== Given data

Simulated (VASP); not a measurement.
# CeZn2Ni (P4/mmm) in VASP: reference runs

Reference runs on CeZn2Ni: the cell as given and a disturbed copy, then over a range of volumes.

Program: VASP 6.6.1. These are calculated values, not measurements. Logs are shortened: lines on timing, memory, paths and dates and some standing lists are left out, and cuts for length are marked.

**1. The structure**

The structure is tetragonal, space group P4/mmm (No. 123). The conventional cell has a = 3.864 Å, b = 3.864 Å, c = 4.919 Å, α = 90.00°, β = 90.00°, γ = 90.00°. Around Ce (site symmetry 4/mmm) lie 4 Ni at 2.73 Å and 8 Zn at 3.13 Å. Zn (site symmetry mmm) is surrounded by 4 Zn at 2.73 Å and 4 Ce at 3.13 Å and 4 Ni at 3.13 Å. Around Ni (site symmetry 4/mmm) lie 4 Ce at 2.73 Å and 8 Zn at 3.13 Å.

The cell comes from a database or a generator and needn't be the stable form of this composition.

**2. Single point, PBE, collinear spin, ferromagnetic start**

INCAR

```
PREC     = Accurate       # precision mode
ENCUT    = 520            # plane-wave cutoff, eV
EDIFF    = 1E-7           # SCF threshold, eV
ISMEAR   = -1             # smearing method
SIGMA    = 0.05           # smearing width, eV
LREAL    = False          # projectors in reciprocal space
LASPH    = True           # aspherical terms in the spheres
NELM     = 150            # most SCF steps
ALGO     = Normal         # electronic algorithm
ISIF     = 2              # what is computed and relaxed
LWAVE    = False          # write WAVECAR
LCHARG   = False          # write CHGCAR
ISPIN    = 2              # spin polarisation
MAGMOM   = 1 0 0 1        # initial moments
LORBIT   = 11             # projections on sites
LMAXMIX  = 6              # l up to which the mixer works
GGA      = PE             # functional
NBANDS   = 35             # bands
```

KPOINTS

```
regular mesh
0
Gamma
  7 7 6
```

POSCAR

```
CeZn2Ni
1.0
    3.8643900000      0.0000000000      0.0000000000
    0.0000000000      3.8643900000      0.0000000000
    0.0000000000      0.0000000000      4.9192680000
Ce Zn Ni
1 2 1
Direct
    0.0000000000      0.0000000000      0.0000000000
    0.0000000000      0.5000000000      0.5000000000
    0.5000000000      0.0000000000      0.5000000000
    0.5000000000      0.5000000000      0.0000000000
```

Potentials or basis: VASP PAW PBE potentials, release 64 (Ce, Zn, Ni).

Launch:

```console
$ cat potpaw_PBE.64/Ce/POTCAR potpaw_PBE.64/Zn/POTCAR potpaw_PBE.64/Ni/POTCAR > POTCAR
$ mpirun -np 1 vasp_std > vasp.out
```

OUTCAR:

====

§ Work task: Up to and including the line with "Reference runs on", repeat the entries exactly, beginning at their first line.

§ Written response:
Simulated (VASP); not a measurement.
# CeZn2Ni (P4/mmm) in VASP: reference runs

Reference runs on CeZn2Ni: the cell as given and a disturbed copy, then over a range of volumes.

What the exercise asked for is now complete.